++++++++

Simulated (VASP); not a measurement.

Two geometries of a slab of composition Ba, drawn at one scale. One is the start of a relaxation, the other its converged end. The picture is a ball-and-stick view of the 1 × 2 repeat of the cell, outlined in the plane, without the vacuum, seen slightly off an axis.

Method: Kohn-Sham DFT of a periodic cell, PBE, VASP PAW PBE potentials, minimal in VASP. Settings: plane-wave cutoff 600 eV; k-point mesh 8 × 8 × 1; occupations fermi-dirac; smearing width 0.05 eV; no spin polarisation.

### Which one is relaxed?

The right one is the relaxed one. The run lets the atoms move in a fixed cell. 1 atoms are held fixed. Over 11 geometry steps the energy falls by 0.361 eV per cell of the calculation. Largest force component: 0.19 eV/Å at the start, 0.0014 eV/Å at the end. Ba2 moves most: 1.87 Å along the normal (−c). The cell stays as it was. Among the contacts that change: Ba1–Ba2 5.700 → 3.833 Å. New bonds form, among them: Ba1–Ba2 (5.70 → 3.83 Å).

++++++++

Required action: Above are the entries; repeat their lines exactly, from the first through the one that contains "Two geometries of".

Answer area:
Simulated (VASP); not a measurement.

Two geometries of a slab of composition Ba, drawn at one scale. One is the start of a relaxation, the other its converged end. The picture is a ball-and-stick view of the 1 × 2 repeat of the cell, outlined in the plane, without the vacuum, seen slightly off an axis.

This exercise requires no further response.